### REQUIRED ACTION
Lift out, unaltered, the lines of the material below between the line holding "In the column" and the line holding "The last row", counting both.

RECORD EXCERPTS: Begin
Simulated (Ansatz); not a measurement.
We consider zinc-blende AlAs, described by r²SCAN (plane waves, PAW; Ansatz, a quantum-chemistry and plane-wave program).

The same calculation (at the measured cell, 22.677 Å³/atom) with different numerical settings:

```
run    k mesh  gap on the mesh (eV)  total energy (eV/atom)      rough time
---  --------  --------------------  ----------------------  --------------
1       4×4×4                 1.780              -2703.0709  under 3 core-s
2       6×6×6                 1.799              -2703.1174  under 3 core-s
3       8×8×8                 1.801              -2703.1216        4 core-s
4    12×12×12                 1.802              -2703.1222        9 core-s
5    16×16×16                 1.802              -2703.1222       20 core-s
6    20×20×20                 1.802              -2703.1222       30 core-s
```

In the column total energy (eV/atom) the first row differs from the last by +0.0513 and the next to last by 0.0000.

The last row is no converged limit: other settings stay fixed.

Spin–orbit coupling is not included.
RECORD EXCERPTS: End

### EXERCISE SOLUTION
In the column total energy (eV/atom) the first row differs from the last by +0.0513 and the next to last by 0.0000.

The last row is no converged limit: other settings stay fixed.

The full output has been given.